> [Data for review]:
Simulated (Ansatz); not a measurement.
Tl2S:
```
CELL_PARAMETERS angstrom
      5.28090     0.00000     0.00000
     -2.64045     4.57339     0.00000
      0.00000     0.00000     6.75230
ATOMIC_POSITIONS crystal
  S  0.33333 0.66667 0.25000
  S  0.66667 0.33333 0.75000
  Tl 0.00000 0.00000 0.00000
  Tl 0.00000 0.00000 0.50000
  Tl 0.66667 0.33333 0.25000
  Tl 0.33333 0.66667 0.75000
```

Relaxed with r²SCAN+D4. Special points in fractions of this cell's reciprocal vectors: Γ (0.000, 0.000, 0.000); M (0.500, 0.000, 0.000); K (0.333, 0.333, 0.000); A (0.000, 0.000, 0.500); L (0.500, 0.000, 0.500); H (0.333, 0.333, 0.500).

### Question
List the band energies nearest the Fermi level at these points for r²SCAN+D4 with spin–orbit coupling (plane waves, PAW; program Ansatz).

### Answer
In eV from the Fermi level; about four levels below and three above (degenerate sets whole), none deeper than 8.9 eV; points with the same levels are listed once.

> [Brief]: Without omitting anything, output the entries exactly.

> [Expected answer]:
Simulated (Ansatz); not a measurement.
Tl2S:
```
CELL_PARAMETERS angstrom
      5.28090     0.00000     0.00000
     -2.64045     4.57339     0.00000
      0.00000     0.00000     6.75230
ATOMIC_POSITIONS crystal
  S  0.33333 0.66667 0.25000
  S  0.66667 0.33333 0.75000
  Tl 0.00000 0.00000 0.00000
  Tl 0.00000 0.00000 0.50000
  Tl 0.66667 0.33333 0.25000
  Tl 0.33333 0.66667 0.75000
```

Relaxed with r²SCAN+D4. Special points in fractions of this cell's reciprocal vectors: Γ (0.000, 0.000, 0.000); M (0.500, 0.000, 0.000); K (0.333, 0.333, 0.000); A (0.000, 0.000, 0.500); L (0.500, 0.000, 0.500); H (0.333, 0.333, 0.500).

### Question
List the band energies nearest the Fermi level at these points for r²SCAN+D4 with spin–orbit coupling (plane waves, PAW; program Ansatz).

### Answer
In eV from the Fermi level; about four levels below and three above (degenerate sets whole), none deeper than 8.9 eV; points with the same levels are listed once.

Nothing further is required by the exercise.